_WORK REQUEST_: Please transcribe exactly, and only, the lines of the data below between the line holding "Answer: a = 3.619" and the line holding "Question: What lattice does HSE06 give?", inclusive.

_EXCERPTED RECORDS_:

______

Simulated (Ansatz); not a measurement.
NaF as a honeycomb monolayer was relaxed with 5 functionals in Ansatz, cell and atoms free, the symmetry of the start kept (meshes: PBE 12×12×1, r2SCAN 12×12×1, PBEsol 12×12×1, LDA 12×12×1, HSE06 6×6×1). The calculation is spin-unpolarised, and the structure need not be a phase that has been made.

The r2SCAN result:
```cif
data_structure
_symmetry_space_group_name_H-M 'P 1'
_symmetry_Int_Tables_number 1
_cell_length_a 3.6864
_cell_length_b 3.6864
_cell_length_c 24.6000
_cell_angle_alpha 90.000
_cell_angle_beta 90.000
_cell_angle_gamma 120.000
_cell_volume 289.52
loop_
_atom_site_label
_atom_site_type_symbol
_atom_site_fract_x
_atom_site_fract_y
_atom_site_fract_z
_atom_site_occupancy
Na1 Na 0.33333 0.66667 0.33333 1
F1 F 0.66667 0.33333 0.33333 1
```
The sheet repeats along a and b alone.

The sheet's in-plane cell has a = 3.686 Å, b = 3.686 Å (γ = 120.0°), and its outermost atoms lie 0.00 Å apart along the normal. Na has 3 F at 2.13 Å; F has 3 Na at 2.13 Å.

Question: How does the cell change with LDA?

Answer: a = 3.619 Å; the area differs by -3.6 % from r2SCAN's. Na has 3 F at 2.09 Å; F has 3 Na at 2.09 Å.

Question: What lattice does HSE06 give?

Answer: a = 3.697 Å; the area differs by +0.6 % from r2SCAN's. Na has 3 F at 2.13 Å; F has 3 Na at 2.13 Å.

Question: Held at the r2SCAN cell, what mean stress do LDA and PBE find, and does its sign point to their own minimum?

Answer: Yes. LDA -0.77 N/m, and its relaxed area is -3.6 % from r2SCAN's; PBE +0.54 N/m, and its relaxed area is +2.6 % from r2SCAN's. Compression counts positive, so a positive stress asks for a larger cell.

______

_SOLUTION_:
Answer: a = 3.619 Å; the area differs by -3.6 % from r2SCAN's. Na has 3 F at 2.09 Å; F has 3 Na at 2.09 Å.

Question: What lattice does HSE06 give?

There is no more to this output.